§ **Extracted material**:
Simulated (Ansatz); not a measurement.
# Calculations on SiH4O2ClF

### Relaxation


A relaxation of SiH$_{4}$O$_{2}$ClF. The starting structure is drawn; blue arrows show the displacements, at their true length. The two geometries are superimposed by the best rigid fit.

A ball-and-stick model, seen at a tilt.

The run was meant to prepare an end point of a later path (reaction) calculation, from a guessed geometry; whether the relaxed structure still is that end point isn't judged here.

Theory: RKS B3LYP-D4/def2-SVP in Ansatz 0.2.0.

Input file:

§ **Assignment**: Repeat each record verbatim.

§ **Your solution**:
Simulated (Ansatz); not a measurement.
# Calculations on SiH4O2ClF

### Relaxation


A relaxation of SiH$_{4}$O$_{2}$ClF. The starting structure is drawn; blue arrows show the displacements, at their true length. The two geometries are superimposed by the best rigid fit.

A ball-and-stick model, seen at a tilt.

The run was meant to prepare an end point of a later path (reaction) calculation, from a guessed geometry; whether the relaxed structure still is that end point isn't judged here.

Theory: RKS B3LYP-D4/def2-SVP in Ansatz 0.2.0.

Input file:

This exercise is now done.